========================

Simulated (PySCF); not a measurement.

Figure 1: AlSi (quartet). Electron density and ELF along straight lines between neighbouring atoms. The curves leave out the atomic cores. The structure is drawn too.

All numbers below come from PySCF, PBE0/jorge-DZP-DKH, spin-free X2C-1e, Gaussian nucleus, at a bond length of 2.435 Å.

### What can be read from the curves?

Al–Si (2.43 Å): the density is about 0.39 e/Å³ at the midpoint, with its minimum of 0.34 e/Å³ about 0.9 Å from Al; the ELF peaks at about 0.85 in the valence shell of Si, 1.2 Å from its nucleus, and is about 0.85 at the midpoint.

========================

■ Work item ■
The answer is the lines above between the line holding "Figure 1: AlSi" and the line holding "### What can be read from the curves?", inclusive, each written out exactly, and no others.

■ Worked solution ■
Figure 1: AlSi (quartet). Electron density and ELF along straight lines between neighbouring atoms. The curves leave out the atomic cores. The structure is drawn too.

All numbers below come from PySCF, PBE0/jorge-DZP-DKH, spin-free X2C-1e, Gaussian nucleus, at a bond length of 2.435 Å.

### What can be read from the curves?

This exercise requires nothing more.